----------
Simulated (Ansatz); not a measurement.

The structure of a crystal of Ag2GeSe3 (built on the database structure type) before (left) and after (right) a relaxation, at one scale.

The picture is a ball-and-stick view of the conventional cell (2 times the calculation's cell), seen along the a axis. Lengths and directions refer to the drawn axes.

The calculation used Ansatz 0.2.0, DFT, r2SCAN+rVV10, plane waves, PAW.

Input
----------

## Work order
Write out every line from the records above, word for word.

## Answer area
Simulated (Ansatz); not a measurement.

The structure of a crystal of Ag2GeSe3 (built on the database structure type) before (left) and after (right) a relaxation, at one scale.

The picture is a ball-and-stick view of the conventional cell (2 times the calculation's cell), seen along the a axis. Lengths and directions refer to the drawn axes.

The calculation used Ansatz 0.2.0, DFT, r2SCAN+rVV10, plane waves, PAW.

Input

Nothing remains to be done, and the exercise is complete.